Work item: Write out, word for word, every line in the data below from the one containing "Method: DFT PBE, scalar-relativistic, plane" to the one containing "The structure is", both of them included.

-.-.-
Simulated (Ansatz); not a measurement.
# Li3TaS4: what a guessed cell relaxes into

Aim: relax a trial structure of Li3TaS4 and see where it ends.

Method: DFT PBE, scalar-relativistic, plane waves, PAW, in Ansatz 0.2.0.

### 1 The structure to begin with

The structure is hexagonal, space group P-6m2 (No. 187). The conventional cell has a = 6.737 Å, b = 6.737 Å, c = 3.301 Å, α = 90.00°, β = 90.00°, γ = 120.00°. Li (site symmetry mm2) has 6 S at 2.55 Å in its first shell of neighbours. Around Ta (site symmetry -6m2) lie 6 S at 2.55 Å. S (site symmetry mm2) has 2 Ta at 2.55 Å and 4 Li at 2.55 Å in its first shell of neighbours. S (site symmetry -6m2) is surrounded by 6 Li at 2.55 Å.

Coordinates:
-.-.-

Exercise answer:
Method: DFT PBE, scalar-relativistic, plane waves, PAW, in Ansatz 0.2.0.

### 1 The structure to begin with

The structure is hexagonal, space group P-6m2 (No. 187). The conventional cell has a = 6.737 Å, b = 6.737 Å, c = 3.301 Å, α = 90.00°, β = 90.00°, γ = 120.00°. Li (site symmetry mm2) has 6 S at 2.55 Å in its first shell of neighbours. Around Ta (site symmetry -6m2) lie 6 S at 2.55 Å. S (site symmetry mm2) has 2 Ta at 2.55 Å and 4 Li at 2.55 Å in its first shell of neighbours. S (site symmetry -6m2) is surrounded by 6 Li at 2.55 Å.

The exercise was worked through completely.